*Study material*.
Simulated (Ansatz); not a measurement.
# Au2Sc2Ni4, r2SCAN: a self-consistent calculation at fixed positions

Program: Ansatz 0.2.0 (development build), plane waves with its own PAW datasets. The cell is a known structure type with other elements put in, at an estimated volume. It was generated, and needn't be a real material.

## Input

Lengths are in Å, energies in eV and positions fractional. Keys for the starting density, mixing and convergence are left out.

*Required action*. Both the first line of the records above and the line containing "# Au2Sc2Ni4, r2SCAN: a" are to be transcribed exactly, together with every line between them, and nothing else.

*Response*.
Simulated (Ansatz); not a measurement.
# Au2Sc2Ni4, r2SCAN: a self-consistent calculation at fixed positions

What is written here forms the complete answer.